▶ [Assigned task]: Transcribe the following records in full, exactly as shown.

▶ [Supplied entries]:
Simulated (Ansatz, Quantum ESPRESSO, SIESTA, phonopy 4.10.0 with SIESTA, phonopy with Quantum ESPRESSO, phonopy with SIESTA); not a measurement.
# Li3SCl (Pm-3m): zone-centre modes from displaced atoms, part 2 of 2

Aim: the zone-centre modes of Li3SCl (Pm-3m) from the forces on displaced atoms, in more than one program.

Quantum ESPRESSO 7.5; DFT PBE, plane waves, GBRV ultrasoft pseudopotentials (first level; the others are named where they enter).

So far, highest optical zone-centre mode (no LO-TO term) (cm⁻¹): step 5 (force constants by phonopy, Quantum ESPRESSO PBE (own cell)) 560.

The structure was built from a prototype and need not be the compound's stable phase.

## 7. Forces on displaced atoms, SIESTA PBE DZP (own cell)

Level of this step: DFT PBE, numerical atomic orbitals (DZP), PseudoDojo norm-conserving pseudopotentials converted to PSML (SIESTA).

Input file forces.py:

▶ [Answer box]:
Simulated (Ansatz, Quantum ESPRESSO, SIESTA, phonopy 4.10.0 with SIESTA, phonopy with Quantum ESPRESSO, phonopy with SIESTA); not a measurement.
# Li3SCl (Pm-3m): zone-centre modes from displaced atoms, part 2 of 2

Aim: the zone-centre modes of Li3SCl (Pm-3m) from the forces on displaced atoms, in more than one program.

Quantum ESPRESSO 7.5; DFT PBE, plane waves, GBRV ultrasoft pseudopotentials (first level; the others are named where they enter).

So far, highest optical zone-centre mode (no LO-TO term) (cm⁻¹): step 5 (force constants by phonopy, Quantum ESPRESSO PBE (own cell)) 560.

The structure was built from a prototype and need not be the compound's stable phase.

## 7. Forces on displaced atoms, SIESTA PBE DZP (own cell)

Level of this step: DFT PBE, numerical atomic orbitals (DZP), PseudoDojo norm-conserving pseudopotentials converted to PSML (SIESTA).

Input file forces.py:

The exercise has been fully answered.